+ + + +

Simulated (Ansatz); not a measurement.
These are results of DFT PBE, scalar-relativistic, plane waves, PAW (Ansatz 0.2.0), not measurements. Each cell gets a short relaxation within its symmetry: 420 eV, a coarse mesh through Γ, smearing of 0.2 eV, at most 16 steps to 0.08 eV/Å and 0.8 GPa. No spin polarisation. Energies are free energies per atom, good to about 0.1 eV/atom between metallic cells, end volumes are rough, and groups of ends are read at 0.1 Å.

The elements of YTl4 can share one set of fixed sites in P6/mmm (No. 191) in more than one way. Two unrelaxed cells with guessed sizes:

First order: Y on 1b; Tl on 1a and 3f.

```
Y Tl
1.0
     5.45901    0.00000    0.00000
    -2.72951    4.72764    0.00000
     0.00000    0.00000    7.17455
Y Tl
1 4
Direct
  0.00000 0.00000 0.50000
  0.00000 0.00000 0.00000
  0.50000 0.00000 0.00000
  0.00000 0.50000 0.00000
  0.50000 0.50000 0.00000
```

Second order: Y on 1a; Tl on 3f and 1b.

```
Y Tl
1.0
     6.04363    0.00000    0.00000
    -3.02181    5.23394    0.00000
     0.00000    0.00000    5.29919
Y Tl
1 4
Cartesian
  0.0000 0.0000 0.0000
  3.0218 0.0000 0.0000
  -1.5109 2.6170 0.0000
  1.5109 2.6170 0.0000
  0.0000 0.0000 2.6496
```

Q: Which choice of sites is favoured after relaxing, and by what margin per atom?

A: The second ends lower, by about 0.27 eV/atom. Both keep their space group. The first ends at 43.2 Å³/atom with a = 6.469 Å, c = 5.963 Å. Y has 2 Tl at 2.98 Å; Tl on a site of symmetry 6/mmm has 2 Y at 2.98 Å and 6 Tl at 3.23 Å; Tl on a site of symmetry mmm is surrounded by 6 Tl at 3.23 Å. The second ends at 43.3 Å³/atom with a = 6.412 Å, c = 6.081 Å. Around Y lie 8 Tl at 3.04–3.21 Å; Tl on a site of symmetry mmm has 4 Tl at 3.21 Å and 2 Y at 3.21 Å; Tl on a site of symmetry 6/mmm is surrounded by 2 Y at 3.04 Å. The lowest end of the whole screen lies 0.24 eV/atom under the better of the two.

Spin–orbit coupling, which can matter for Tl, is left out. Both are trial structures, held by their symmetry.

+ + + +

Lines after the one containing "Q: Which choice" are left out; every line from the start of the entries through that line is restated word for word.

Simulated (Ansatz); not a measurement.
These are results of DFT PBE, scalar-relativistic, plane waves, PAW (Ansatz 0.2.0), not measurements. Each cell gets a short relaxation within its symmetry: 420 eV, a coarse mesh through Γ, smearing of 0.2 eV, at most 16 steps to 0.08 eV/Å and 0.8 GPa. No spin polarisation. Energies are free energies per atom, good to about 0.1 eV/atom between metallic cells, end volumes are rough, and groups of ends are read at 0.1 Å.

The elements of YTl4 can share one set of fixed sites in P6/mmm (No. 191) in more than one way. Two unrelaxed cells with guessed sizes:

First order: Y on 1b; Tl on 1a and 3f.

```
Y Tl
1.0
     5.45901    0.00000    0.00000
    -2.72951    4.72764    0.00000
     0.00000    0.00000    7.17455
Y Tl
1 4
Direct
  0.00000 0.00000 0.50000
  0.00000 0.00000 0.00000
  0.50000 0.00000 0.00000
  0.00000 0.50000 0.00000
  0.50000 0.50000 0.00000
```

Second order: Y on 1a; Tl on 3f and 1b.

```
Y Tl
1.0
     6.04363    0.00000    0.00000
    -3.02181    5.23394    0.00000
     0.00000    0.00000    5.29919
Y Tl
1 4
Cartesian
  0.0000 0.0000 0.0000
  3.0218 0.0000 0.0000
  -1.5109 2.6170 0.0000
  1.5109 2.6170 0.0000
  0.0000 0.0000 2.6496
```

Q: Which choice of sites is favoured after relaxing, and by what margin per atom?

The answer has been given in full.